Supplied material —
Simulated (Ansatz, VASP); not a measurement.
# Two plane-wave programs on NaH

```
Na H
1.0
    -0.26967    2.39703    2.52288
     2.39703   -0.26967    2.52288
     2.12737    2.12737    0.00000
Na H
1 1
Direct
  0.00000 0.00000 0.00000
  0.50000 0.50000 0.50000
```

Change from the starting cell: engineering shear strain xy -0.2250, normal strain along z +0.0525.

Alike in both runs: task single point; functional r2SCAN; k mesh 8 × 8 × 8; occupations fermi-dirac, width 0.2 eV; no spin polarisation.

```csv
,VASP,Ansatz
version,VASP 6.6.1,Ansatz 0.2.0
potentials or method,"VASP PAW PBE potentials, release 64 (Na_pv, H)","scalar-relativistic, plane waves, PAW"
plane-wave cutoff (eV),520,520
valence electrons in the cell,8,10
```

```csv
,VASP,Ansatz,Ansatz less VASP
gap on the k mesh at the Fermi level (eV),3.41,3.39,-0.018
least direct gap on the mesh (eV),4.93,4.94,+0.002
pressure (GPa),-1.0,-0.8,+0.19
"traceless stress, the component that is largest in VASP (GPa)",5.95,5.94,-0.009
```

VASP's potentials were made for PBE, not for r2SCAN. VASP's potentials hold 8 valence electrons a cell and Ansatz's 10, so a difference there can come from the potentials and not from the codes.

Brief — Each entry above is to be printed again exactly.

Written response —
Simulated (Ansatz, VASP); not a measurement.
# Two plane-wave programs on NaH

```
Na H
1.0
    -0.26967    2.39703    2.52288
     2.39703   -0.26967    2.52288
     2.12737    2.12737    0.00000
Na H
1 1
Direct
  0.00000 0.00000 0.00000
  0.50000 0.50000 0.50000
```

Change from the starting cell: engineering shear strain xy -0.2250, normal strain along z +0.0525.

Alike in both runs: task single point; functional r2SCAN; k mesh 8 × 8 × 8; occupations fermi-dirac, width 0.2 eV; no spin polarisation.

```csv
,VASP,Ansatz
version,VASP 6.6.1,Ansatz 0.2.0
potentials or method,"VASP PAW PBE potentials, release 64 (Na_pv, H)","scalar-relativistic, plane waves, PAW"
plane-wave cutoff (eV),520,520
valence electrons in the cell,8,10
```

```csv
,VASP,Ansatz,Ansatz less VASP
gap on the k mesh at the Fermi level (eV),3.41,3.39,-0.018
least direct gap on the mesh (eV),4.93,4.94,+0.002
pressure (GPa),-1.0,-0.8,+0.19
"traceless stress, the component that is largest in VASP (GPa)",5.95,5.94,-0.009
```

VASP's potentials were made for PBE, not for r2SCAN. VASP's potentials hold 8 valence electrons a cell and Ansatz's 10, so a difference there can come from the potentials and not from the codes.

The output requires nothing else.